[Opening Material provided section]
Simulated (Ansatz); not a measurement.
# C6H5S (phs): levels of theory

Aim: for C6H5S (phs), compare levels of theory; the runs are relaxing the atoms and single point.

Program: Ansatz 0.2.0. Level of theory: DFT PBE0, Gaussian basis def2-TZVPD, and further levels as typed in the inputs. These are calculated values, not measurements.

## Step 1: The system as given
[Closing Material provided section]

Task item ::
In full and without alteration, repeat the records.

Task solution ::
Simulated (Ansatz); not a measurement.
# C6H5S (phs): levels of theory

Aim: for C6H5S (phs), compare levels of theory; the runs are relaxing the atoms and single point.

Program: Ansatz 0.2.0. Level of theory: DFT PBE0, Gaussian basis def2-TZVPD, and further levels as typed in the inputs. These are calculated values, not measurements.

## Step 1: The system as given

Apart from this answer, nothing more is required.